-------- Source information

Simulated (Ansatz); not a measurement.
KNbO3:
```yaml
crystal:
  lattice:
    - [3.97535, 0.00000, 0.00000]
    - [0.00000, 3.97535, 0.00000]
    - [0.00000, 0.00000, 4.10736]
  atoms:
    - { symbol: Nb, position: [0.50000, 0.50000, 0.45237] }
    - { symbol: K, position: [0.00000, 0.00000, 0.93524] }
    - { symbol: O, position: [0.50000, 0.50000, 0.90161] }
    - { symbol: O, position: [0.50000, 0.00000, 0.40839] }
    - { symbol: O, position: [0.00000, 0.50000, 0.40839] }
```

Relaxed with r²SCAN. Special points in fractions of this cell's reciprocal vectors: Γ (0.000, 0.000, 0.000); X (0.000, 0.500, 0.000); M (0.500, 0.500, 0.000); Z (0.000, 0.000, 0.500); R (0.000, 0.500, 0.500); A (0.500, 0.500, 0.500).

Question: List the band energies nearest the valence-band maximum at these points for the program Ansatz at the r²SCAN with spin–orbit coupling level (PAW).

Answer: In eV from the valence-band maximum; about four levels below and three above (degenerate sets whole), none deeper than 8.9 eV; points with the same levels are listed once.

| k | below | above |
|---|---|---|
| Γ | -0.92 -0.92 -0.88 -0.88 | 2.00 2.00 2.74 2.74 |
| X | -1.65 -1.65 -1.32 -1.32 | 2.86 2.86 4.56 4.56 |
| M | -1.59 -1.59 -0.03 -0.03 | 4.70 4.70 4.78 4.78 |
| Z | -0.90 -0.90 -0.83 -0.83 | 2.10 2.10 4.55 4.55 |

----------------

Exactly as they stand above, write out the entries.

Simulated (Ansatz); not a measurement.
KNbO3:
```yaml
crystal:
  lattice:
    - [3.97535, 0.00000, 0.00000]
    - [0.00000, 3.97535, 0.00000]
    - [0.00000, 0.00000, 4.10736]
  atoms:
    - { symbol: Nb, position: [0.50000, 0.50000, 0.45237] }
    - { symbol: K, position: [0.00000, 0.00000, 0.93524] }
    - { symbol: O, position: [0.50000, 0.50000, 0.90161] }
    - { symbol: O, position: [0.50000, 0.00000, 0.40839] }
    - { symbol: O, position: [0.00000, 0.50000, 0.40839] }
```

Relaxed with r²SCAN. Special points in fractions of this cell's reciprocal vectors: Γ (0.000, 0.000, 0.000); X (0.000, 0.500, 0.000); M (0.500, 0.500, 0.000); Z (0.000, 0.000, 0.500); R (0.000, 0.500, 0.500); A (0.500, 0.500, 0.500).

Question: List the band energies nearest the valence-band maximum at these points for the program Ansatz at the r²SCAN with spin–orbit coupling level (PAW).

Answer: In eV from the valence-band maximum; about four levels below and three above (degenerate sets whole), none deeper than 8.9 eV; points with the same levels are listed once.

| k | below | above |
|---|---|---|
| Γ | -0.92 -0.92 -0.88 -0.88 | 2.00 2.00 2.74 2.74 |
| X | -1.65 -1.65 -1.32 -1.32 | 2.86 2.86 4.56 4.56 |
| M | -1.59 -1.59 -0.03 -0.03 | 4.70 4.70 4.78 4.78 |
| Z | -0.90 -0.90 -0.83 -0.83 | 2.10 2.10 4.55 4.55 |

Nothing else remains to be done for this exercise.